## ASSIGNMENT:
Every line of the listing must be repeated exactly.

------

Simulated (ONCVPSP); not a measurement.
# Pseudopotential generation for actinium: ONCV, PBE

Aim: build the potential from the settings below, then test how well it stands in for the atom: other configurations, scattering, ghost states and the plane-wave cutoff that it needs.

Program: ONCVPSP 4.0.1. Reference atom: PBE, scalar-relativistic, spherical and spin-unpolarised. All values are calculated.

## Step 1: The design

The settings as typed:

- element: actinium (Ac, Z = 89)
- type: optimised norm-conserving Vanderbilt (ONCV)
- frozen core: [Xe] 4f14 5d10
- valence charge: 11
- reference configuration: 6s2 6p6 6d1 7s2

------

## SOLUTION:
Simulated (ONCVPSP); not a measurement.
# Pseudopotential generation for actinium: ONCV, PBE

Aim: build the potential from the settings below, then test how well it stands in for the atom: other configurations, scattering, ghost states and the plane-wave cutoff that it needs.

Program: ONCVPSP 4.0.1. Reference atom: PBE, scalar-relativistic, spherical and spin-unpolarised. All values are calculated.

## Step 1: The design

The settings as typed:

- element: actinium (Ac, Z = 89)
- type: optimised norm-conserving Vanderbilt (ONCV)
- frozen core: [Xe] 4f14 5d10
- valence charge: 11
- reference configuration: 6s2 6p6 6d1 7s2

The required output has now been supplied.